# DATA SECTION
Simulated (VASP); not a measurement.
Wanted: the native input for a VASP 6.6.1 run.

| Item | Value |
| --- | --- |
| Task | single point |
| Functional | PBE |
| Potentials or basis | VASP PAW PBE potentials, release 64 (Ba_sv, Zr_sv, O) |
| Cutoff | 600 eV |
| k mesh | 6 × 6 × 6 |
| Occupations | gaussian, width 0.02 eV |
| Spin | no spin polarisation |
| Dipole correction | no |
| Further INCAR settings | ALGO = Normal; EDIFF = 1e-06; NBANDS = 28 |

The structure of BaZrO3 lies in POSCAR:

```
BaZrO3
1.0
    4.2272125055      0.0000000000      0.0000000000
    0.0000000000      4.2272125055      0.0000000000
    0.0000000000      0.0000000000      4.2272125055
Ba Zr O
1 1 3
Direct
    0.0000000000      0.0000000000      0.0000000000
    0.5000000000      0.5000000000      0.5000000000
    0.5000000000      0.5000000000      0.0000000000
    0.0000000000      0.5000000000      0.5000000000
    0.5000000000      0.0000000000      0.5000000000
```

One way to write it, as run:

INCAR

# EXERCISE
Print the entries once more, character for character.

# ANSWER SPACE
Simulated (VASP); not a measurement.
Wanted: the native input for a VASP 6.6.1 run.

| Item | Value |
| --- | --- |
| Task | single point |
| Functional | PBE |
| Potentials or basis | VASP PAW PBE potentials, release 64 (Ba_sv, Zr_sv, O) |
| Cutoff | 600 eV |
| k mesh | 6 × 6 × 6 |
| Occupations | gaussian, width 0.02 eV |
| Spin | no spin polarisation |
| Dipole correction | no |
| Further INCAR settings | ALGO = Normal; EDIFF = 1e-06; NBANDS = 28 |

The structure of BaZrO3 lies in POSCAR:

```
BaZrO3
1.0
    4.2272125055      0.0000000000      0.0000000000
    0.0000000000      4.2272125055      0.0000000000
    0.0000000000      0.0000000000      4.2272125055
Ba Zr O
1 1 3
Direct
    0.0000000000      0.0000000000      0.0000000000
    0.5000000000      0.5000000000      0.5000000000
    0.5000000000      0.5000000000      0.0000000000
    0.0000000000      0.5000000000      0.5000000000
    0.5000000000      0.0000000000      0.5000000000
```

One way to write it, as run:

INCAR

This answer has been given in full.